**Material supplied:**
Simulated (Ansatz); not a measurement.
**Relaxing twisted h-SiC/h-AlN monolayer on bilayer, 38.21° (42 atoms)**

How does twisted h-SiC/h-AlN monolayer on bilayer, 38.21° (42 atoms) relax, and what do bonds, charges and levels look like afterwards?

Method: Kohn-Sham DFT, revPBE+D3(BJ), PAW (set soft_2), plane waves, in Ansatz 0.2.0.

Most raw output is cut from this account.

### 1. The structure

**Work instruction:** Transcribe the entries exactly, and make each line match the original.

**Expected answer:**
Simulated (Ansatz); not a measurement.
**Relaxing twisted h-SiC/h-AlN monolayer on bilayer, 38.21° (42 atoms)**

How does twisted h-SiC/h-AlN monolayer on bilayer, 38.21° (42 atoms) relax, and what do bonds, charges and levels look like afterwards?

Method: Kohn-Sham DFT, revPBE+D3(BJ), PAW (set soft_2), plane waves, in Ansatz 0.2.0.

Most raw output is cut from this account.

### 1. The structure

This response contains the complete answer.